------ Data records

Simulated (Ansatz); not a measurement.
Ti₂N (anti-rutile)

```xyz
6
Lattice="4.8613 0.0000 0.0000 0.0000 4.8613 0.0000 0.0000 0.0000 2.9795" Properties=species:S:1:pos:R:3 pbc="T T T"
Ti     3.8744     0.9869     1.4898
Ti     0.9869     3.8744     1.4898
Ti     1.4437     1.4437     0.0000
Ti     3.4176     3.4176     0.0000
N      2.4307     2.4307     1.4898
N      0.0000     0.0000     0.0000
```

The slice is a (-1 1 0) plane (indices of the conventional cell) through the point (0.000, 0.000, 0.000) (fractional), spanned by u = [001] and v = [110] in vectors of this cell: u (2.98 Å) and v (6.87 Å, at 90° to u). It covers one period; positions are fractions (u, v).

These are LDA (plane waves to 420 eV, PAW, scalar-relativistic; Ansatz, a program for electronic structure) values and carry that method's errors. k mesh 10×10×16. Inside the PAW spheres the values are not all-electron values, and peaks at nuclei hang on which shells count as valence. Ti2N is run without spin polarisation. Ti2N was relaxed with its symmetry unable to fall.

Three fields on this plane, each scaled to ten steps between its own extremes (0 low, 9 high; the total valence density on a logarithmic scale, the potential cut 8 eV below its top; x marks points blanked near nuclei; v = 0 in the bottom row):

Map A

------------

Requirement:
From the records above, copy only the lines starting with the line that holds "Ti₂N (anti-rutile)" and going on through the line that holds "Three fields on", exactly as written.

Exercise solution:
Ti₂N (anti-rutile)

```xyz
6
Lattice="4.8613 0.0000 0.0000 0.0000 4.8613 0.0000 0.0000 0.0000 2.9795" Properties=species:S:1:pos:R:3 pbc="T T T"
Ti     3.8744     0.9869     1.4898
Ti     0.9869     3.8744     1.4898
Ti     1.4437     1.4437     0.0000
Ti     3.4176     3.4176     0.0000
N      2.4307     2.4307     1.4898
N      0.0000     0.0000     0.0000
```

The slice is a (-1 1 0) plane (indices of the conventional cell) through the point (0.000, 0.000, 0.000) (fractional), spanned by u = [001] and v = [110] in vectors of this cell: u (2.98 Å) and v (6.87 Å, at 90° to u). It covers one period; positions are fractions (u, v).

These are LDA (plane waves to 420 eV, PAW, scalar-relativistic; Ansatz, a program for electronic structure) values and carry that method's errors. k mesh 10×10×16. Inside the PAW spheres the values are not all-electron values, and peaks at nuclei hang on which shells count as valence. Ti2N is run without spin polarisation. Ti2N was relaxed with its symmetry unable to fall.

Three fields on this plane, each scaled to ten steps between its own extremes (0 low, 9 high; the total valence density on a logarithmic scale, the potential cut 8 eV below its top; x marks points blanked near nuclei; v = 0 in the bottom row):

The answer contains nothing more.